* **PROVIDED RECORDS**:
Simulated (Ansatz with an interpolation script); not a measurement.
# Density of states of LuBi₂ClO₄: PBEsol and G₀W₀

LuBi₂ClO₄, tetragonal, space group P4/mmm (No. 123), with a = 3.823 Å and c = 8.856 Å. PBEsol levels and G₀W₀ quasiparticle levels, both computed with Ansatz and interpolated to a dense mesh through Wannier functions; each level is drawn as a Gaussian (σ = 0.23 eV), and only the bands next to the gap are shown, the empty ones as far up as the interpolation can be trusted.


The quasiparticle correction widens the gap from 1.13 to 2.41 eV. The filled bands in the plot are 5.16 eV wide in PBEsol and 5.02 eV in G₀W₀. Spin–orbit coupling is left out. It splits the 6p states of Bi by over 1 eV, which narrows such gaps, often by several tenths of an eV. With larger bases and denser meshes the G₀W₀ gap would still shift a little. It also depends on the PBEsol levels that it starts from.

* **ACTIVITY**: In the listing above, find the line containing "# Density of" and the line containing "LuBi₂ClO₄, tetragonal, space", then quote both, plus every line between them, exactly as written.

* **RESPONSE BOX**:
# Density of states of LuBi₂ClO₄: PBEsol and G₀W₀

LuBi₂ClO₄, tetragonal, space group P4/mmm (No. 123), with a = 3.823 Å and c = 8.856 Å. PBEsol levels and G₀W₀ quasiparticle levels, both computed with Ansatz and interpolated to a dense mesh through Wannier functions; each level is drawn as a Gaussian (σ = 0.23 eV), and only the bands next to the gap are shown, the empty ones as far up as the interpolation can be trusted.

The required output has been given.